▶ [WORK TASK]: Your answer should be the lines from the start of the records through the line with "Describe it and give its main numbers.", copied word for word.

Content starts

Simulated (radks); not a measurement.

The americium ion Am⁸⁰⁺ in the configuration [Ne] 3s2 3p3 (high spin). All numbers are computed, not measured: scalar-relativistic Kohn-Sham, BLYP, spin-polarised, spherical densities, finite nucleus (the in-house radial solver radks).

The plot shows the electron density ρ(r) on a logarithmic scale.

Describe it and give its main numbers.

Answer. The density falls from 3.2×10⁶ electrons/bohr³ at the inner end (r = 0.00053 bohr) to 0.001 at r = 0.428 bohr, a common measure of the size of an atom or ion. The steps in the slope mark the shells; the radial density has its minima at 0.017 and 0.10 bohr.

Content ends

▶ [WRITTEN RESPONSE]:
Simulated (radks); not a measurement.

The americium ion Am⁸⁰⁺ in the configuration [Ne] 3s2 3p3 (high spin). All numbers are computed, not measured: scalar-relativistic Kohn-Sham, BLYP, spin-polarised, spherical densities, finite nucleus (the in-house radial solver radks).

The plot shows the electron density ρ(r) on a logarithmic scale.

Describe it and give its main numbers.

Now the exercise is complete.